→ **REQUIREMENT**
Starting at the line that contains "components (eV/Å): 0.103" and ending at the line that contains "Q: Which values does Ansatz return?", the lines below are to be given again exactly, with nothing added.

→ **DATASET EXCERPTS**
Content starts
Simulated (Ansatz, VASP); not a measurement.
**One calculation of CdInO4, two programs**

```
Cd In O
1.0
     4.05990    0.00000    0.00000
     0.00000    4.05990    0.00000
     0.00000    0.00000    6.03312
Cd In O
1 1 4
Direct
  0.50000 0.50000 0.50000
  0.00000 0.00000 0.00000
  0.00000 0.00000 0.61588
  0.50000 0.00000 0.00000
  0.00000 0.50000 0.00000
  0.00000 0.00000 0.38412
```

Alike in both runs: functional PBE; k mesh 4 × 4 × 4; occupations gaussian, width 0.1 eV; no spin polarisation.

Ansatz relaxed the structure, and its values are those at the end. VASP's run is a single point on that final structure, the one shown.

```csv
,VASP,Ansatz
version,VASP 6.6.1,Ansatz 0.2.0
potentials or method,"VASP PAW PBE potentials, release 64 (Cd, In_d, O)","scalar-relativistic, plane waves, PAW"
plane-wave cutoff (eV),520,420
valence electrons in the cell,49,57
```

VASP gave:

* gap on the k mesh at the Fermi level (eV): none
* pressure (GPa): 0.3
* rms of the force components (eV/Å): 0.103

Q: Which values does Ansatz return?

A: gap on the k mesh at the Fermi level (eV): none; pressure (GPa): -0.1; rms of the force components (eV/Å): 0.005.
Content ends

→ **ANSWER BOX**
* rms of the force components (eV/Å): 0.103

Q: Which values does Ansatz return?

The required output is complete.